DATA SECTION:
* * * * * * *

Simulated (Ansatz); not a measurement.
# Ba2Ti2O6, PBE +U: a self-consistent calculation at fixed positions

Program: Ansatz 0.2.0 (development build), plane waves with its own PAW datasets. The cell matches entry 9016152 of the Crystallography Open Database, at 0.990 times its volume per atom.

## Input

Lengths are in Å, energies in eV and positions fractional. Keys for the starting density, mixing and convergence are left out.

* * * * * * *

WORK ORDER:
Copy out the full listing, exactly as it stands.

TASK OUTPUT:
Simulated (Ansatz); not a measurement.
# Ba2Ti2O6, PBE +U: a self-consistent calculation at fixed positions

Program: Ansatz 0.2.0 (development build), plane waves with its own PAW datasets. The cell matches entry 9016152 of the Crystallography Open Database, at 0.990 times its volume per atom.

## Input

Lengths are in Å, energies in eV and positions fractional. Keys for the starting density, mixing and convergence are left out.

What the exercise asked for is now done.